BRIEF - Retype every entry in its entirety, without alteration.

PROVIDED MATERIAL -
<<<<

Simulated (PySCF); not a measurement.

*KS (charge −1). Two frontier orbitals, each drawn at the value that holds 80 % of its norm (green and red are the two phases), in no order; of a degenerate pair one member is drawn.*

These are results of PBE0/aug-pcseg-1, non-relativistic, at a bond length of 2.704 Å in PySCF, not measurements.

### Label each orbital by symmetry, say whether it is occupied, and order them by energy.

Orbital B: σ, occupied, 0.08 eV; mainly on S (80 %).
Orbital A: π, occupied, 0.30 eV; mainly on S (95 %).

>>>>

YOUR SOLUTION -
Simulated (PySCF); not a measurement.

*KS (charge −1). Two frontier orbitals, each drawn at the value that holds 80 % of its norm (green and red are the two phases), in no order; of a degenerate pair one member is drawn.*

These are results of PBE0/aug-pcseg-1, non-relativistic, at a bond length of 2.704 Å in PySCF, not measurements.

### Label each orbital by symmetry, say whether it is occupied, and order them by energy.

Orbital B: σ, occupied, 0.08 eV; mainly on S (80 %).
Orbital A: π, occupied, 0.30 eV; mainly on S (95 %).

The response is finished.